Task item —
Please return the records below exactly as they stand.

Record extracts —
::::
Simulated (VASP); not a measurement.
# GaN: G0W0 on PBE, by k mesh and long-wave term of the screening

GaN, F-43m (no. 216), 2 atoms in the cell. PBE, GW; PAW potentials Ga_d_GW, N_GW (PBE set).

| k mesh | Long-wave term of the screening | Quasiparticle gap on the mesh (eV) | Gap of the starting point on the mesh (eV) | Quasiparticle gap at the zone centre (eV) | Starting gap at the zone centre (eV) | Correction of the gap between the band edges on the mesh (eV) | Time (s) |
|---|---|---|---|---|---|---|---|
::::

Answer box —
Simulated (VASP); not a measurement.
# GaN: G0W0 on PBE, by k mesh and long-wave term of the screening

GaN, F-43m (no. 216), 2 atoms in the cell. PBE, GW; PAW potentials Ga_d_GW, N_GW (PBE set).

| k mesh | Long-wave term of the screening | Quasiparticle gap on the mesh (eV) | Gap of the starting point on the mesh (eV) | Quasiparticle gap at the zone centre (eV) | Starting gap at the zone centre (eV) | Correction of the gap between the band edges on the mesh (eV) | Time (s) |
|---|---|---|---|---|---|---|---|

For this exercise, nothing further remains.